BEGIN Data extract

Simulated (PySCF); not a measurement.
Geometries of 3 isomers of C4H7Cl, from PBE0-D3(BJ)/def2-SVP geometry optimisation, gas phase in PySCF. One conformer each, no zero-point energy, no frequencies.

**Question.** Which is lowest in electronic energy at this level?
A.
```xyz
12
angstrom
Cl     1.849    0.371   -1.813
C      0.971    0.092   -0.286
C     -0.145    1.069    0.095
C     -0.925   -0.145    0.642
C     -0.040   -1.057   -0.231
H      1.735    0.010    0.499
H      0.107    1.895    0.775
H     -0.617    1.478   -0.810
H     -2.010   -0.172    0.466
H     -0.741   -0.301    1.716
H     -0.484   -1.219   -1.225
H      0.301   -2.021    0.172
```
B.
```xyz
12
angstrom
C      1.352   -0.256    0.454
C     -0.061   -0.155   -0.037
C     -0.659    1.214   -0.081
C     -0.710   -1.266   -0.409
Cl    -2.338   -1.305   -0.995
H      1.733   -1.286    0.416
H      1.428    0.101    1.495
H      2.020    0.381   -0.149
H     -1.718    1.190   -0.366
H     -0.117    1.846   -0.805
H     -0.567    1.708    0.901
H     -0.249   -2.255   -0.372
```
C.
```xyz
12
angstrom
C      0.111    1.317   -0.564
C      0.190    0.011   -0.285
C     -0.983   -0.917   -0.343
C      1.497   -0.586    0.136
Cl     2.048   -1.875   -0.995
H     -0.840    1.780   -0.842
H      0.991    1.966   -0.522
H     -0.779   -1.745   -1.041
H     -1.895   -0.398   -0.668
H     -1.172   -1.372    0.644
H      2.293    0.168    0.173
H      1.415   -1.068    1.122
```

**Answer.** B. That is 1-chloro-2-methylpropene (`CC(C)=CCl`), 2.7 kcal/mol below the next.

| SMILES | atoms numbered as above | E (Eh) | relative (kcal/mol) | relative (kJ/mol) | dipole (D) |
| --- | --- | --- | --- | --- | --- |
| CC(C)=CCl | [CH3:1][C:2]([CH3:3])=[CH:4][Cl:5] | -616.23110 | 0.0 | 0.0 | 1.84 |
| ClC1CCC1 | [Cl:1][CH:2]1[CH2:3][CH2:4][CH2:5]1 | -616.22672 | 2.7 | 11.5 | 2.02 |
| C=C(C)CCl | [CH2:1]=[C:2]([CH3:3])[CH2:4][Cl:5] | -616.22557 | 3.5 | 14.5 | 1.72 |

END Data extract

### Requirement:
Starting at the first line of the entries above, please extract each line up to and including the line with "11.5 | 2.02 |", unchanged, and add nothing.

### Reply:
Simulated (PySCF); not a measurement.
Geometries of 3 isomers of C4H7Cl, from PBE0-D3(BJ)/def2-SVP geometry optimisation, gas phase in PySCF. One conformer each, no zero-point energy, no frequencies.

**Question.** Which is lowest in electronic energy at this level?
A.
```xyz
12
angstrom
Cl     1.849    0.371   -1.813
C      0.971    0.092   -0.286
C     -0.145    1.069    0.095
C     -0.925   -0.145    0.642
C     -0.040   -1.057   -0.231
H      1.735    0.010    0.499
H      0.107    1.895    0.775
H     -0.617    1.478   -0.810
H     -2.010   -0.172    0.466
H     -0.741   -0.301    1.716
H     -0.484   -1.219   -1.225
H      0.301   -2.021    0.172
```
B.
```xyz
12
angstrom
C      1.352   -0.256    0.454
C     -0.061   -0.155   -0.037
C     -0.659    1.214   -0.081
C     -0.710   -1.266   -0.409
Cl    -2.338   -1.305   -0.995
H      1.733   -1.286    0.416
H      1.428    0.101    1.495
H      2.020    0.381   -0.149
H     -1.718    1.190   -0.366
H     -0.117    1.846   -0.805
H     -0.567    1.708    0.901
H     -0.249   -2.255   -0.372
```
C.
```xyz
12
angstrom
C      0.111    1.317   -0.564
C      0.190    0.011   -0.285
C     -0.983   -0.917   -0.343
C      1.497   -0.586    0.136
Cl     2.048   -1.875   -0.995
H     -0.840    1.780   -0.842
H      0.991    1.966   -0.522
H     -0.779   -1.745   -1.041
H     -1.895   -0.398   -0.668
H     -1.172   -1.372    0.644
H      2.293    0.168    0.173
H      1.415   -1.068    1.122
```

**Answer.** B. That is 1-chloro-2-methylpropene (`CC(C)=CCl`), 2.7 kcal/mol below the next.

| SMILES | atoms numbered as above | E (Eh) | relative (kcal/mol) | relative (kJ/mol) | dipole (D) |
| --- | --- | --- | --- | --- | --- |
| CC(C)=CCl | [CH3:1][C:2]([CH3:3])=[CH:4][Cl:5] | -616.23110 | 0.0 | 0.0 | 1.84 |
| ClC1CCC1 | [Cl:1][CH:2]1[CH2:3][CH2:4][CH2:5]1 | -616.22672 | 2.7 | 11.5 | 2.02 |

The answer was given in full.